▸ **DATA FOR ANALYSIS**:
------

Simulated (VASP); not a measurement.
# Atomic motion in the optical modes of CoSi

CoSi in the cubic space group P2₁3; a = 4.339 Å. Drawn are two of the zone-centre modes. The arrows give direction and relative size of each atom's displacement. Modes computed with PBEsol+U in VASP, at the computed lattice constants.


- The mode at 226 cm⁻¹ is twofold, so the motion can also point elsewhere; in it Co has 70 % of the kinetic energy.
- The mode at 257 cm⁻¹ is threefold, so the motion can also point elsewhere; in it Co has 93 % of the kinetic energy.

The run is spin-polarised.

------

▸ **BRIEF**: Reproduce every entry, word for word.

▸ **PROBLEM SOLUTION**:
Simulated (VASP); not a measurement.
# Atomic motion in the optical modes of CoSi

CoSi in the cubic space group P2₁3; a = 4.339 Å. Drawn are two of the zone-centre modes. The arrows give direction and relative size of each atom's displacement. Modes computed with PBEsol+U in VASP, at the computed lattice constants.


- The mode at 226 cm⁻¹ is twofold, so the motion can also point elsewhere; in it Co has 70 % of the kinetic energy.
- The mode at 257 cm⁻¹ is threefold, so the motion can also point elsewhere; in it Co has 93 % of the kinetic energy.

The run is spin-polarised.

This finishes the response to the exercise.